◆ **Record set**
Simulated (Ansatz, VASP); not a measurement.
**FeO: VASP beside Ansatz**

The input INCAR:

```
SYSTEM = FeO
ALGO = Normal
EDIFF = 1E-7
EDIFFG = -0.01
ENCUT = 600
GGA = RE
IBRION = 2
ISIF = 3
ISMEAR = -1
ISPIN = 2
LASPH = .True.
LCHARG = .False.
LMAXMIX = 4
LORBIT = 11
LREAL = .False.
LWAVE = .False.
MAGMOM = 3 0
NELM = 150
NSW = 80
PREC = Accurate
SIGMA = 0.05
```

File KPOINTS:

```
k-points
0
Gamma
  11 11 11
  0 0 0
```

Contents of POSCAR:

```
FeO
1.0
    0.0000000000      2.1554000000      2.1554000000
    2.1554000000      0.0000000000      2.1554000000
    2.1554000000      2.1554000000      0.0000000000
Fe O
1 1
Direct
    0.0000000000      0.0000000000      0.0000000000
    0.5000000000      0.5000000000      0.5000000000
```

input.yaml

◆ **Assigned task**
The records above must be repeated exactly, every one of them.

◆ **Result**
Simulated (Ansatz, VASP); not a measurement.
**FeO: VASP beside Ansatz**

The input INCAR:

```
SYSTEM = FeO
ALGO = Normal
EDIFF = 1E-7
EDIFFG = -0.01
ENCUT = 600
GGA = RE
IBRION = 2
ISIF = 3
ISMEAR = -1
ISPIN = 2
LASPH = .True.
LCHARG = .False.
LMAXMIX = 4
LORBIT = 11
LREAL = .False.
LWAVE = .False.
MAGMOM = 3 0
NELM = 150
NSW = 80
PREC = Accurate
SIGMA = 0.05
```

File KPOINTS:

```
k-points
0
Gamma
  11 11 11
  0 0 0
```

Contents of POSCAR:

```
FeO
1.0
    0.0000000000      2.1554000000      2.1554000000
    2.1554000000      0.0000000000      2.1554000000
    2.1554000000      2.1554000000      0.0000000000
Fe O
1 1
Direct
    0.0000000000      0.0000000000      0.0000000000
    0.5000000000      0.5000000000      0.5000000000
```

input.yaml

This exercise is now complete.